════
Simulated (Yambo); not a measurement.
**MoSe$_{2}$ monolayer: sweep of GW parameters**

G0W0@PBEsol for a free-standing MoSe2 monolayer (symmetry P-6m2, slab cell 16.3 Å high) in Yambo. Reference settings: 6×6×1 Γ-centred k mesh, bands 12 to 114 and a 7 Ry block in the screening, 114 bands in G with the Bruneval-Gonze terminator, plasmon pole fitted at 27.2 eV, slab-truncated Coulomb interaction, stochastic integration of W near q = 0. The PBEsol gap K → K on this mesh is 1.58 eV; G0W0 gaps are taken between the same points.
════

* **Work request**: Only the lines from the start of the material through the line bearing "of GW parameters**" are needed, restated exactly, with both end lines included.

* **Written solution**:
Simulated (Yambo); not a measurement.
**MoSe$_{2}$ monolayer: sweep of GW parameters**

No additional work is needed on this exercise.